== == ==

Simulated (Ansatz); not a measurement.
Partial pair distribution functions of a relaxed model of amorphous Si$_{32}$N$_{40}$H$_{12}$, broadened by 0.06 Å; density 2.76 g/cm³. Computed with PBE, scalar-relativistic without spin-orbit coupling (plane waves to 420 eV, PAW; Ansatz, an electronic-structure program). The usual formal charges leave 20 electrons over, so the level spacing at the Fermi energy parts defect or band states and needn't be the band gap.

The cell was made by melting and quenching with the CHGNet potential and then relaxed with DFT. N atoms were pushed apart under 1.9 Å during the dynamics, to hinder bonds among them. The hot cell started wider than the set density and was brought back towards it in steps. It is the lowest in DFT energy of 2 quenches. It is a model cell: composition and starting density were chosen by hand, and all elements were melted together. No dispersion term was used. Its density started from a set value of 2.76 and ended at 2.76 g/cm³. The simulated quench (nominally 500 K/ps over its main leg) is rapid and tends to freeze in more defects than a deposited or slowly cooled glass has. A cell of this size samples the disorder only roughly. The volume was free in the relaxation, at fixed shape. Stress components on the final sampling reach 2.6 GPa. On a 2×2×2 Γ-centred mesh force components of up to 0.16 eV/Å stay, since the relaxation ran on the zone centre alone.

== == ==

== TASK ITEM ==
Beginning with the first line of the listing above, print each line exactly until you have printed the line that contains "Partial pair distribution".

== EXERCISE RESULT ==
Simulated (Ansatz); not a measurement.
Partial pair distribution functions of a relaxed model of amorphous Si$_{32}$N$_{40}$H$_{12}$, broadened by 0.06 Å; density 2.76 g/cm³. Computed with PBE, scalar-relativistic without spin-orbit coupling (plane waves to 420 eV, PAW; Ansatz, an electronic-structure program). The usual formal charges leave 20 electrons over, so the level spacing at the Fermi energy parts defect or band states and needn't be the band gap.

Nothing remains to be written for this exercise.